**Activity**. Output all entries precisely.

**Extracted information**.
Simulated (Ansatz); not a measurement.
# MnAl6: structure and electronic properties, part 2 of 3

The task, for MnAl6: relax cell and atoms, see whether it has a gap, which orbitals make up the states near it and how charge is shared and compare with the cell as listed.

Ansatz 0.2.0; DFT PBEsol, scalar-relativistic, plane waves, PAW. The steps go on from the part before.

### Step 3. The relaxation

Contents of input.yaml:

**Answer area**.
Simulated (Ansatz); not a measurement.
# MnAl6: structure and electronic properties, part 2 of 3

The task, for MnAl6: relax cell and atoms, see whether it has a gap, which orbitals make up the states near it and how charge is shared and compare with the cell as listed.

Ansatz 0.2.0; DFT PBEsol, scalar-relativistic, plane waves, PAW. The steps go on from the part before.

### Step 3. The relaxation

Contents of input.yaml:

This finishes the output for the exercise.